> Supplied material

- - - - - - -

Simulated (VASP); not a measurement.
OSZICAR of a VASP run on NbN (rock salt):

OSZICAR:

- - - - - - -

> Required action
Return exactly the opening lines of the listing above, ending with the line that has "OSZICAR of a".

> Task solution
Simulated (VASP); not a measurement.
OSZICAR of a VASP run on NbN (rock salt):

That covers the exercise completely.